• **Work item**:
Return exactly and only these lines: the first of the listing through the one containing "(GPa) | -0.39 |".

• **The data**:
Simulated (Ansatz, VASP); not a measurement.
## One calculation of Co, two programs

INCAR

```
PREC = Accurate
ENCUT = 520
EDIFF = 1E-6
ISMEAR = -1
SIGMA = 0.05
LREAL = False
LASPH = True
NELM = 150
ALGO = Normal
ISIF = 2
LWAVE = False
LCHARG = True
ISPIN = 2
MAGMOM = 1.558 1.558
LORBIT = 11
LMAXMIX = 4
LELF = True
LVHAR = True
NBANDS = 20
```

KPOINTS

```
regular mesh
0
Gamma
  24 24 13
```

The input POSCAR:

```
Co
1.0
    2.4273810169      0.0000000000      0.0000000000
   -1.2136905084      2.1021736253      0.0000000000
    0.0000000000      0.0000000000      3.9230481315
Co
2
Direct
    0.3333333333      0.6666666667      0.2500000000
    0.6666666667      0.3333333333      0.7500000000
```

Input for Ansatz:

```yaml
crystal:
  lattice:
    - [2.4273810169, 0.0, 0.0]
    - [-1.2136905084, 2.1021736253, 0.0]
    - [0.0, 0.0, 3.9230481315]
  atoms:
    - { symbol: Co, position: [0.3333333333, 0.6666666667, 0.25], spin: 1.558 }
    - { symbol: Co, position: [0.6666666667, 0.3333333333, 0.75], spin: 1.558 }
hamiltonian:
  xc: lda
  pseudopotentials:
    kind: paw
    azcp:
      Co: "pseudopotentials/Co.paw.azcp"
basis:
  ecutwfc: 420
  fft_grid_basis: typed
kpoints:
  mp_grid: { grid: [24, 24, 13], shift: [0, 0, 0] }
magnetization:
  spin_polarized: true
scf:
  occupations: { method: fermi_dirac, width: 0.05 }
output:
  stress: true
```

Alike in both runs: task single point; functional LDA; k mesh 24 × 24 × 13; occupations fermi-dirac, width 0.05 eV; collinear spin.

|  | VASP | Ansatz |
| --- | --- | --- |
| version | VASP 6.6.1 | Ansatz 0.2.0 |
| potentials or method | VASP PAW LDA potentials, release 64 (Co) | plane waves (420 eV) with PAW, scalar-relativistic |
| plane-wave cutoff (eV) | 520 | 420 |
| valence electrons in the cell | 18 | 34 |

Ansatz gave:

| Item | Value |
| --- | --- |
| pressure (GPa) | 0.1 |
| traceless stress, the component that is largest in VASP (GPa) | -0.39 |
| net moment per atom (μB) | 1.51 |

• **Response**:
Simulated (Ansatz, VASP); not a measurement.
## One calculation of Co, two programs

INCAR

```
PREC = Accurate
ENCUT = 520
EDIFF = 1E-6
ISMEAR = -1
SIGMA = 0.05
LREAL = False
LASPH = True
NELM = 150
ALGO = Normal
ISIF = 2
LWAVE = False
LCHARG = True
ISPIN = 2
MAGMOM = 1.558 1.558
LORBIT = 11
LMAXMIX = 4
LELF = True
LVHAR = True
NBANDS = 20
```

KPOINTS

```
regular mesh
0
Gamma
  24 24 13
```

The input POSCAR:

```
Co
1.0
    2.4273810169      0.0000000000      0.0000000000
   -1.2136905084      2.1021736253      0.0000000000
    0.0000000000      0.0000000000      3.9230481315
Co
2
Direct
    0.3333333333      0.6666666667      0.2500000000
    0.6666666667      0.3333333333      0.7500000000
```

Input for Ansatz:

```yaml
crystal:
  lattice:
    - [2.4273810169, 0.0, 0.0]
    - [-1.2136905084, 2.1021736253, 0.0]
    - [0.0, 0.0, 3.9230481315]
  atoms:
    - { symbol: Co, position: [0.3333333333, 0.6666666667, 0.25], spin: 1.558 }
    - { symbol: Co, position: [0.6666666667, 0.3333333333, 0.75], spin: 1.558 }
hamiltonian:
  xc: lda
  pseudopotentials:
    kind: paw
    azcp:
      Co: "pseudopotentials/Co.paw.azcp"
basis:
  ecutwfc: 420
  fft_grid_basis: typed
kpoints:
  mp_grid: { grid: [24, 24, 13], shift: [0, 0, 0] }
magnetization:
  spin_polarized: true
scf:
  occupations: { method: fermi_dirac, width: 0.05 }
output:
  stress: true
```

Alike in both runs: task single point; functional LDA; k mesh 24 × 24 × 13; occupations fermi-dirac, width 0.05 eV; collinear spin.

|  | VASP | Ansatz |
| --- | --- | --- |
| version | VASP 6.6.1 | Ansatz 0.2.0 |
| potentials or method | VASP PAW LDA potentials, release 64 (Co) | plane waves (420 eV) with PAW, scalar-relativistic |
| plane-wave cutoff (eV) | 520 | 420 |
| valence electrons in the cell | 18 | 34 |

Ansatz gave:

| Item | Value |
| --- | --- |
| pressure (GPa) | 0.1 |
| traceless stress, the component that is largest in VASP (GPa) | -0.39 |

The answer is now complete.